» **RECORDS PROVIDED**:
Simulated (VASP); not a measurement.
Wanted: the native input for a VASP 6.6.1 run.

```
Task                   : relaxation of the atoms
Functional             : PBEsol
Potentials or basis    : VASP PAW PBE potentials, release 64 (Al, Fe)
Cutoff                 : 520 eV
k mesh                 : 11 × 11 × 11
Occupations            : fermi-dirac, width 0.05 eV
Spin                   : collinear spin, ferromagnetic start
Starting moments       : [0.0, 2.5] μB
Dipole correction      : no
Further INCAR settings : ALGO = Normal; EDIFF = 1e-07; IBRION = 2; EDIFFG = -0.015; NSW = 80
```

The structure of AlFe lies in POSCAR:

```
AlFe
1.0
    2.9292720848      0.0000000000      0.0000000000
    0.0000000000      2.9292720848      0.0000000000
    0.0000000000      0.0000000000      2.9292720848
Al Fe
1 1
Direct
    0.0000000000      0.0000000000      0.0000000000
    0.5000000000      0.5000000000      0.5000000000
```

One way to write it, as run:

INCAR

» **ASSIGNMENT**: Repeat the listing. Keep each line precisely as shown.

» **EXERCISE OUTPUT**:
Simulated (VASP); not a measurement.
Wanted: the native input for a VASP 6.6.1 run.

```
Task                   : relaxation of the atoms
Functional             : PBEsol
Potentials or basis    : VASP PAW PBE potentials, release 64 (Al, Fe)
Cutoff                 : 520 eV
k mesh                 : 11 × 11 × 11
Occupations            : fermi-dirac, width 0.05 eV
Spin                   : collinear spin, ferromagnetic start
Starting moments       : [0.0, 2.5] μB
Dipole correction      : no
Further INCAR settings : ALGO = Normal; EDIFF = 1e-07; IBRION = 2; EDIFFG = -0.015; NSW = 80
```

The structure of AlFe lies in POSCAR:

```
AlFe
1.0
    2.9292720848      0.0000000000      0.0000000000
    0.0000000000      2.9292720848      0.0000000000
    0.0000000000      0.0000000000      2.9292720848
Al Fe
1 1
Direct
    0.0000000000      0.0000000000      0.0000000000
    0.5000000000      0.5000000000      0.5000000000
```

One way to write it, as run:

INCAR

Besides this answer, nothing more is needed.